(MATERIAL SUPPLIED Opens)

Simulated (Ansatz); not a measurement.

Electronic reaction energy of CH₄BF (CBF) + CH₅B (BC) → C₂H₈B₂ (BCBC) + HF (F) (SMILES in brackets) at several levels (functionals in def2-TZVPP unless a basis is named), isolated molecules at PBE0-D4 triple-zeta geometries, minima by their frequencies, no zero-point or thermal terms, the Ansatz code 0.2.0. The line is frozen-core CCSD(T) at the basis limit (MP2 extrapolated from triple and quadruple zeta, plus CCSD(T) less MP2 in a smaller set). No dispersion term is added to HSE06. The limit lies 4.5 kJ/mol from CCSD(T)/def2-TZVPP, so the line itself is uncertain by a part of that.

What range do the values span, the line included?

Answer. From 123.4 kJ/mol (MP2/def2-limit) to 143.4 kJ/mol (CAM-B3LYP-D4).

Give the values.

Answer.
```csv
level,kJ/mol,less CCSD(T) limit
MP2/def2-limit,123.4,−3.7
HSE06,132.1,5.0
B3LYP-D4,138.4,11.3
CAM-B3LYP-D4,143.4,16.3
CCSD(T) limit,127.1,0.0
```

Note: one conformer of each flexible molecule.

(MATERIAL SUPPLIED Closes)

■ **REQUIRED ACTION**: Set down each line exactly as it appears in the data.

■ **TASK ANSWER**:
Simulated (Ansatz); not a measurement.

Electronic reaction energy of CH₄BF (CBF) + CH₅B (BC) → C₂H₈B₂ (BCBC) + HF (F) (SMILES in brackets) at several levels (functionals in def2-TZVPP unless a basis is named), isolated molecules at PBE0-D4 triple-zeta geometries, minima by their frequencies, no zero-point or thermal terms, the Ansatz code 0.2.0. The line is frozen-core CCSD(T) at the basis limit (MP2 extrapolated from triple and quadruple zeta, plus CCSD(T) less MP2 in a smaller set). No dispersion term is added to HSE06. The limit lies 4.5 kJ/mol from CCSD(T)/def2-TZVPP, so the line itself is uncertain by a part of that.

What range do the values span, the line included?

Answer. From 123.4 kJ/mol (MP2/def2-limit) to 143.4 kJ/mol (CAM-B3LYP-D4).

Give the values.

Answer.
```csv
level,kJ/mol,less CCSD(T) limit
MP2/def2-limit,123.4,−3.7
HSE06,132.1,5.0
B3LYP-D4,138.4,11.3
CAM-B3LYP-D4,143.4,16.3
CCSD(T) limit,127.1,0.0
```

Note: one conformer of each flexible molecule.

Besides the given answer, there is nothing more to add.